The first line of the entries through the line bearing "Problem. Estimate the pressure.": copy these lines exactly and return nothing else.

### Given records ###

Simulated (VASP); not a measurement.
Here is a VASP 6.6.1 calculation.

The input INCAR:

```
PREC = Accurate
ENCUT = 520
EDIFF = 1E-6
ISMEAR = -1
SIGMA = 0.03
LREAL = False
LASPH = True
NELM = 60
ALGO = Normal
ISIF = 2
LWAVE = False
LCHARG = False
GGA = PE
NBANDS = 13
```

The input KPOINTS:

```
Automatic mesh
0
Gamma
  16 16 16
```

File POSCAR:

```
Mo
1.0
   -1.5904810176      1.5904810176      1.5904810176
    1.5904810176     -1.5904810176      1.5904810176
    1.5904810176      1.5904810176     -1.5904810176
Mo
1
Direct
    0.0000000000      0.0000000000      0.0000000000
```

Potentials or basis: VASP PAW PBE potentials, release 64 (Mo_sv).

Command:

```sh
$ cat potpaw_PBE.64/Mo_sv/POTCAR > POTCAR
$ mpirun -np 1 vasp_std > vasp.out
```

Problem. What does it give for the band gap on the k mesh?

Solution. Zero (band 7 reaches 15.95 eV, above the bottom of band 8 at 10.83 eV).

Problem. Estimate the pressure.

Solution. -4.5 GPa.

###

Written answer =
Simulated (VASP); not a measurement.
Here is a VASP 6.6.1 calculation.

The input INCAR:

```
PREC = Accurate
ENCUT = 520
EDIFF = 1E-6
ISMEAR = -1
SIGMA = 0.03
LREAL = False
LASPH = True
NELM = 60
ALGO = Normal
ISIF = 2
LWAVE = False
LCHARG = False
GGA = PE
NBANDS = 13
```

The input KPOINTS:

```
Automatic mesh
0
Gamma
  16 16 16
```

File POSCAR:

```
Mo
1.0
   -1.5904810176      1.5904810176      1.5904810176
    1.5904810176     -1.5904810176      1.5904810176
    1.5904810176      1.5904810176     -1.5904810176
Mo
1
Direct
    0.0000000000      0.0000000000      0.0000000000
```

Potentials or basis: VASP PAW PBE potentials, release 64 (Mo_sv).

Command:

```sh
$ cat potpaw_PBE.64/Mo_sv/POTCAR > POTCAR
$ mpirun -np 1 vasp_std > vasp.out
```

Problem. What does it give for the band gap on the k mesh?

Solution. Zero (band 7 reaches 15.95 eV, above the bottom of band 8 at 10.83 eV).

Problem. Estimate the pressure.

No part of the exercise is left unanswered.